>>>

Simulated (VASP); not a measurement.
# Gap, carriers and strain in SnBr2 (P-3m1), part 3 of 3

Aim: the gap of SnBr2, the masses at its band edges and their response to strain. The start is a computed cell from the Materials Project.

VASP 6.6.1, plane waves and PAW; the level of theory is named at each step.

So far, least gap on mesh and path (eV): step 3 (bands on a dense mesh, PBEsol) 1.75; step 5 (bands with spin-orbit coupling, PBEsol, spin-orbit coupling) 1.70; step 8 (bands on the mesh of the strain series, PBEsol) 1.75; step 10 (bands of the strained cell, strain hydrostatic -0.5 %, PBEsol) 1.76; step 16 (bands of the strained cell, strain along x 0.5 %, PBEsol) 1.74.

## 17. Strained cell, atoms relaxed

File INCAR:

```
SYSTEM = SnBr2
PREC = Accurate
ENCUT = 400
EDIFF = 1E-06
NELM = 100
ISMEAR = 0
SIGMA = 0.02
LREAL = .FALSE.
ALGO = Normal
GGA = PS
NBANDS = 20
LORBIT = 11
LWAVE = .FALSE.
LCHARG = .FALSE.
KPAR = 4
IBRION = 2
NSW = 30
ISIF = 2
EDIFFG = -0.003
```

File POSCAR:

<<<

Work task: The records above must be output exactly, in full.

Reply:
Simulated (VASP); not a measurement.
# Gap, carriers and strain in SnBr2 (P-3m1), part 3 of 3

Aim: the gap of SnBr2, the masses at its band edges and their response to strain. The start is a computed cell from the Materials Project.

VASP 6.6.1, plane waves and PAW; the level of theory is named at each step.

So far, least gap on mesh and path (eV): step 3 (bands on a dense mesh, PBEsol) 1.75; step 5 (bands with spin-orbit coupling, PBEsol, spin-orbit coupling) 1.70; step 8 (bands on the mesh of the strain series, PBEsol) 1.75; step 10 (bands of the strained cell, strain hydrostatic -0.5 %, PBEsol) 1.76; step 16 (bands of the strained cell, strain along x 0.5 %, PBEsol) 1.74.

## 17. Strained cell, atoms relaxed

File INCAR:

```
SYSTEM = SnBr2
PREC = Accurate
ENCUT = 400
EDIFF = 1E-06
NELM = 100
ISMEAR = 0
SIGMA = 0.02
LREAL = .FALSE.
ALGO = Normal
GGA = PS
NBANDS = 20
LORBIT = 11
LWAVE = .FALSE.
LCHARG = .FALSE.
KPAR = 4
IBRION = 2
NSW = 30
ISIF = 2
EDIFFG = -0.003
```

File POSCAR:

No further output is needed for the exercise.